───── Extracted information
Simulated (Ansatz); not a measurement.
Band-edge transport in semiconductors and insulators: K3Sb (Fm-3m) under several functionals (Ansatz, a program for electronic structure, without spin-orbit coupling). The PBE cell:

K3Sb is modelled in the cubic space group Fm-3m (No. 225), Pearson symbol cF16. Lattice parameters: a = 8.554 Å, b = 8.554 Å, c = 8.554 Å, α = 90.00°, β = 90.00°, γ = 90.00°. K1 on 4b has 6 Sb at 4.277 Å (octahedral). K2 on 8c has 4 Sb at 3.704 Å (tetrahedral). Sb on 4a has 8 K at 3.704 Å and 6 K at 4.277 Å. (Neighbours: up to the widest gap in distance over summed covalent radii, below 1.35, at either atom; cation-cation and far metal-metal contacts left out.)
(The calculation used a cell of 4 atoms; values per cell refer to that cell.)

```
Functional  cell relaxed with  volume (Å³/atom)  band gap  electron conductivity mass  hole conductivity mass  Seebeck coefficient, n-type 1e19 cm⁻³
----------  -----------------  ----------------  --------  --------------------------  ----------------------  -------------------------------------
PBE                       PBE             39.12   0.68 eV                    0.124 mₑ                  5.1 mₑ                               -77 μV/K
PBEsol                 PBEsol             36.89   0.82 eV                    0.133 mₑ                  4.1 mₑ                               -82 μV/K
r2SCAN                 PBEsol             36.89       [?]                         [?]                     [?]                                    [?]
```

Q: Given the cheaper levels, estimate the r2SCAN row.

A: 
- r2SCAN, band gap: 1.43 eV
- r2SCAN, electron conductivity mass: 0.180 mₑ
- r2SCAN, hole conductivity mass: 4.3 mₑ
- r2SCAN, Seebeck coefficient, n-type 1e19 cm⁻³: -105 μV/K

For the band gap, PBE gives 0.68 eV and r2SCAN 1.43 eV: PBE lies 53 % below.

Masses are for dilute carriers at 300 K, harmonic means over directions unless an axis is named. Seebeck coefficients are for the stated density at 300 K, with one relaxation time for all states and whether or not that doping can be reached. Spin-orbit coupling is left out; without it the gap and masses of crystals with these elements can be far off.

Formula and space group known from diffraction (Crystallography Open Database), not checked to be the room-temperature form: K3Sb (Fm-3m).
──────────

= Work task =
Quote in full each line from the top of the records above through the line with "Band-edge transport in"; stop after that line.

= Response box =
Simulated (Ansatz); not a measurement.
Band-edge transport in semiconductors and insulators: K3Sb (Fm-3m) under several functionals (Ansatz, a program for electronic structure, without spin-orbit coupling). The PBE cell:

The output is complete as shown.